WORK INSTRUCTION
Write out exactly the lines of the entries below from the one holding "ld1.x (Quantum ESPRESSO) 7.5" to the one holding "Crystal test: diamond", inclusive, and leave out all other lines.

DATA RECORDS
%%

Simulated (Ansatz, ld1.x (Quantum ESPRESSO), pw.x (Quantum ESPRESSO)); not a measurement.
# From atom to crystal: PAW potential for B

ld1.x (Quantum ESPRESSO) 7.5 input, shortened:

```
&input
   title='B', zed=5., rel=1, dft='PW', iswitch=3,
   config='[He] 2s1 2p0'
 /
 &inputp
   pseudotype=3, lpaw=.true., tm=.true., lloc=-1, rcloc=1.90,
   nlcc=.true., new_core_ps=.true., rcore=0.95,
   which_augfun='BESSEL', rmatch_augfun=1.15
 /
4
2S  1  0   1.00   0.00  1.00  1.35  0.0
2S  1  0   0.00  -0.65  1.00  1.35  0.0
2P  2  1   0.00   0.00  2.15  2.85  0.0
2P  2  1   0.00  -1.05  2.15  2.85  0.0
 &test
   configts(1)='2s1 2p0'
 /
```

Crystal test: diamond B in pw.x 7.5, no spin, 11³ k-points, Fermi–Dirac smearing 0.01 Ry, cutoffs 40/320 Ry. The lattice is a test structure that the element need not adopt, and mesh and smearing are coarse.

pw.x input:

%%

RESPONSE BOX
ld1.x (Quantum ESPRESSO) 7.5 input, shortened:

```
&input
   title='B', zed=5., rel=1, dft='PW', iswitch=3,
   config='[He] 2s1 2p0'
 /
 &inputp
   pseudotype=3, lpaw=.true., tm=.true., lloc=-1, rcloc=1.90,
   nlcc=.true., new_core_ps=.true., rcore=0.95,
   which_augfun='BESSEL', rmatch_augfun=1.15
 /
4
2S  1  0   1.00   0.00  1.00  1.35  0.0
2S  1  0   0.00  -0.65  1.00  1.35  0.0
2P  2  1   0.00   0.00  2.15  2.85  0.0
2P  2  1   0.00  -1.05  2.15  2.85  0.0
 &test
   configts(1)='2s1 2p0'
 /
```

Crystal test: diamond B in pw.x 7.5, no spin, 11³ k-points, Fermi–Dirac smearing 0.01 Ry, cutoffs 40/320 Ry. The lattice is a test structure that the element need not adopt, and mesh and smearing are coarse.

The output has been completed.